WORK ITEM: Retype each of the entries below exactly as written.

DATASET EXTRACT:
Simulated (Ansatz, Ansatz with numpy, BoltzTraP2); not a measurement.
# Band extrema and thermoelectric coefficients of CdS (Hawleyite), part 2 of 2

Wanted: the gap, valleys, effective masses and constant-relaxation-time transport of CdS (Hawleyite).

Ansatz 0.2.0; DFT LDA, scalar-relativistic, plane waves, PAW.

RESULT:
Simulated (Ansatz, Ansatz with numpy, BoltzTraP2); not a measurement.
# Band extrema and thermoelectric coefficients of CdS (Hawleyite), part 2 of 2

Wanted: the gap, valleys, effective masses and constant-relaxation-time transport of CdS (Hawleyite).

Ansatz 0.2.0; DFT LDA, scalar-relativistic, plane waves, PAW.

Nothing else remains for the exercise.